**DATA:**
++++++++++++++++++++
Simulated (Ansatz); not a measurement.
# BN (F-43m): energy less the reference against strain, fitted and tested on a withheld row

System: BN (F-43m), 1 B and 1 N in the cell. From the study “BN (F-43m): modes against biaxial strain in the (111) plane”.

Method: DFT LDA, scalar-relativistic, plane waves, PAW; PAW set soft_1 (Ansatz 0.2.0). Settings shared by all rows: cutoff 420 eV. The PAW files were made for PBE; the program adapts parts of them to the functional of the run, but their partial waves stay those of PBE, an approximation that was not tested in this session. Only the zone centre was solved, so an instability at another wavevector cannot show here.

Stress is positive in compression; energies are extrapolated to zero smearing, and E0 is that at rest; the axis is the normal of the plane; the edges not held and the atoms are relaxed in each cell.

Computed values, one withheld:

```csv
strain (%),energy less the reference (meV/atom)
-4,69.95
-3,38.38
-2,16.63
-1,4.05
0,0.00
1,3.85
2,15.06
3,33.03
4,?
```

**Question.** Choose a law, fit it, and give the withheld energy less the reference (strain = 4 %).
++++++++++++++++++++

**BRIEF:**
Please print the material again in full, exactly as it is.

**RESPONSE AREA:**
Simulated (Ansatz); not a measurement.
# BN (F-43m): energy less the reference against strain, fitted and tested on a withheld row

System: BN (F-43m), 1 B and 1 N in the cell. From the study “BN (F-43m): modes against biaxial strain in the (111) plane”.

Method: DFT LDA, scalar-relativistic, plane waves, PAW; PAW set soft_1 (Ansatz 0.2.0). Settings shared by all rows: cutoff 420 eV. The PAW files were made for PBE; the program adapts parts of them to the functional of the run, but their partial waves stay those of PBE, an approximation that was not tested in this session. Only the zone centre was solved, so an instability at another wavevector cannot show here.

Stress is positive in compression; energies are extrapolated to zero smearing, and E0 is that at rest; the axis is the normal of the plane; the edges not held and the atoms are relaxed in each cell.

Computed values, one withheld:

```csv
strain (%),energy less the reference (meV/atom)
-4,69.95
-3,38.38
-2,16.63
-1,4.05
0,0.00
1,3.85
2,15.06
3,33.03
4,?
```

**Question.** Choose a law, fit it, and give the withheld energy less the reference (strain = 4 %).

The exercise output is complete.